━━━

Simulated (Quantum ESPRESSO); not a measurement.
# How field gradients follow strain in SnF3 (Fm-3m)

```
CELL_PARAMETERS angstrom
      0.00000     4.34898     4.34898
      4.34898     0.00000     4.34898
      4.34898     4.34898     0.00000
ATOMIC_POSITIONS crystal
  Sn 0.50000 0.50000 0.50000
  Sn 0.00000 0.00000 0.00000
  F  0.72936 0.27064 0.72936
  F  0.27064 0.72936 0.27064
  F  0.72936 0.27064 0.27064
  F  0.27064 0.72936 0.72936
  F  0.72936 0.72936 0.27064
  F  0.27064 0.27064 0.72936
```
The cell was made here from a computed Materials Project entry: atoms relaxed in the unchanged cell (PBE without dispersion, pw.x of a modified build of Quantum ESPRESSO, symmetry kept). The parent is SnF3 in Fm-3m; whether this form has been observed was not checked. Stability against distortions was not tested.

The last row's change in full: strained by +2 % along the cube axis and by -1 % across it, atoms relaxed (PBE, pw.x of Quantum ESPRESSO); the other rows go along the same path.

━━━

REQUIREMENT: Every line of the listing must be written out again exactly.

ANSWER SPACE:
Simulated (Quantum ESPRESSO); not a measurement.
# How field gradients follow strain in SnF3 (Fm-3m)

```
CELL_PARAMETERS angstrom
      0.00000     4.34898     4.34898
      4.34898     0.00000     4.34898
      4.34898     4.34898     0.00000
ATOMIC_POSITIONS crystal
  Sn 0.50000 0.50000 0.50000
  Sn 0.00000 0.00000 0.00000
  F  0.72936 0.27064 0.72936
  F  0.27064 0.72936 0.27064
  F  0.72936 0.27064 0.27064
  F  0.27064 0.72936 0.72936
  F  0.72936 0.72936 0.27064
  F  0.27064 0.27064 0.72936
```
The cell was made here from a computed Materials Project entry: atoms relaxed in the unchanged cell (PBE without dispersion, pw.x of a modified build of Quantum ESPRESSO, symmetry kept). The parent is SnF3 in Fm-3m; whether this form has been observed was not checked. Stability against distortions was not tested.

The last row's change in full: strained by +2 % along the cube axis and by -1 % across it, atoms relaxed (PBE, pw.x of Quantum ESPRESSO); the other rows go along the same path.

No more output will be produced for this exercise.